* Exercise data
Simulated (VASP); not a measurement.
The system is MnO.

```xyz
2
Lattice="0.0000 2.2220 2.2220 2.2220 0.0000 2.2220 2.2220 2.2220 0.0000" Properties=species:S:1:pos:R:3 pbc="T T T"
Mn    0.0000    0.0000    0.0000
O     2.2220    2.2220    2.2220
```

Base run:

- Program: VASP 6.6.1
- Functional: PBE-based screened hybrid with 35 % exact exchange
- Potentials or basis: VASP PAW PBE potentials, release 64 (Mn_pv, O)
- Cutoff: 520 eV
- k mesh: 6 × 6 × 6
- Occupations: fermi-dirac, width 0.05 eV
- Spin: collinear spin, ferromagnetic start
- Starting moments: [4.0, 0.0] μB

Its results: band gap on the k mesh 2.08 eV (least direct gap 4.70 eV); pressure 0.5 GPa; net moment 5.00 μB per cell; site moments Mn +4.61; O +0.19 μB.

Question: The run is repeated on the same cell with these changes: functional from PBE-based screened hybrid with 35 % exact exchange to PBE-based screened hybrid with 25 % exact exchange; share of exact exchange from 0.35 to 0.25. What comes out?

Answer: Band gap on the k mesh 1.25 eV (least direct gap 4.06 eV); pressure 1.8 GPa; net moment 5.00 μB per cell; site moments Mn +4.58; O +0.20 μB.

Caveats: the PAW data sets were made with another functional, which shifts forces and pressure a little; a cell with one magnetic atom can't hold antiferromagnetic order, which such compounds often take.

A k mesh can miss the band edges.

* Activity
Return, unchanged, the run of lines above that opens with the line containing "Question: The run" and closes with the line containing "Caveats: the PAW". Include both.

* Answer area
Question: The run is repeated on the same cell with these changes: functional from PBE-based screened hybrid with 35 % exact exchange to PBE-based screened hybrid with 25 % exact exchange; share of exact exchange from 0.35 to 0.25. What comes out?

Answer: Band gap on the k mesh 1.25 eV (least direct gap 4.06 eV); pressure 1.8 GPa; net moment 5.00 μB per cell; site moments Mn +4.58; O +0.20 μB.

Caveats: the PAW data sets were made with another functional, which shifts forces and pressure a little; a cell with one magnetic atom can't hold antiferromagnetic order, which such compounds often take.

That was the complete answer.